**EXTRACTED MATERIAL**
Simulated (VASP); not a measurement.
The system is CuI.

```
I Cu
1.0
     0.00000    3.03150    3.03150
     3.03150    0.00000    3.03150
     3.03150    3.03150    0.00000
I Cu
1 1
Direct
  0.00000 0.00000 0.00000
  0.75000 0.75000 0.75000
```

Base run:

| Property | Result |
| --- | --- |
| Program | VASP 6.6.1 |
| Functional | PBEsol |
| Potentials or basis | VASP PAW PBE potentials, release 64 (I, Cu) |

**WORK ITEM**
Give back the entire listing, line for line, exactly as it stands.

**ANSWER SPACE**
Simulated (VASP); not a measurement.
The system is CuI.

```
I Cu
1.0
     0.00000    3.03150    3.03150
     3.03150    0.00000    3.03150
     3.03150    3.03150    0.00000
I Cu
1 1
Direct
  0.00000 0.00000 0.00000
  0.75000 0.75000 0.75000
```

Base run:

| Property | Result |
| --- | --- |
| Program | VASP 6.6.1 |
| Functional | PBEsol |
| Potentials or basis | VASP PAW PBE potentials, release 64 (I, Cu) |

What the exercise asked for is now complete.